*Assigned task*:
Write out again, exactly, the lines below starting at the one with "Alike in all" and ending at the one with "11 × 11 × 7 |".

*Provided material*:
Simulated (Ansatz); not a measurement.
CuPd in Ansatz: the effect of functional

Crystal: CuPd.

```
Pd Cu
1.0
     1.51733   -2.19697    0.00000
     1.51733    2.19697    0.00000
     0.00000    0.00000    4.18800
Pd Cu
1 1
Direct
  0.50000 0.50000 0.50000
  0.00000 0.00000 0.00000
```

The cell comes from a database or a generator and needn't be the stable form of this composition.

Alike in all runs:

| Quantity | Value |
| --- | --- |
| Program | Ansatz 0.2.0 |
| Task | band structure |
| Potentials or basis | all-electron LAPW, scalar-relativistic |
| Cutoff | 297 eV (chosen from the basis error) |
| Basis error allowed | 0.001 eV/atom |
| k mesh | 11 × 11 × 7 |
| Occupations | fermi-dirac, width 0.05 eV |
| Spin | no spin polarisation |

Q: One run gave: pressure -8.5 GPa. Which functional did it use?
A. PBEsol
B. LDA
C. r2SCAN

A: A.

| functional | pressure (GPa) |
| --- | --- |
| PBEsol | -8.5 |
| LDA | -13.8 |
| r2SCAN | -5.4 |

*Task response*:
Alike in all runs:

| Quantity | Value |
| --- | --- |
| Program | Ansatz 0.2.0 |
| Task | band structure |
| Potentials or basis | all-electron LAPW, scalar-relativistic |
| Cutoff | 297 eV (chosen from the basis error) |
| Basis error allowed | 0.001 eV/atom |
| k mesh | 11 × 11 × 7 |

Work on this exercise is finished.